DATA LISTING:
—————

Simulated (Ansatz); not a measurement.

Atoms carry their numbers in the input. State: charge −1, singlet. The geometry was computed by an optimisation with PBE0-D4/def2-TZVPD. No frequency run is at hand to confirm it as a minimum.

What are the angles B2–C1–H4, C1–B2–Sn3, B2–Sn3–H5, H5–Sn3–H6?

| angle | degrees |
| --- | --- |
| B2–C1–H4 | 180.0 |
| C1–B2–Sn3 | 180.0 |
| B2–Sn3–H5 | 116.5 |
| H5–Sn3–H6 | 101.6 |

—————

WORK ORDER: For this exercise, retype the complete listing exactly.

EXPECTED ANSWER:
Simulated (Ansatz); not a measurement.

Atoms carry their numbers in the input. State: charge −1, singlet. The geometry was computed by an optimisation with PBE0-D4/def2-TZVPD. No frequency run is at hand to confirm it as a minimum.

What are the angles B2–C1–H4, C1–B2–Sn3, B2–Sn3–H5, H5–Sn3–H6?

| angle | degrees |
| --- | --- |
| B2–C1–H4 | 180.0 |
| C1–B2–Sn3 | 180.0 |
| B2–Sn3–H5 | 116.5 |
| H5–Sn3–H6 | 101.6 |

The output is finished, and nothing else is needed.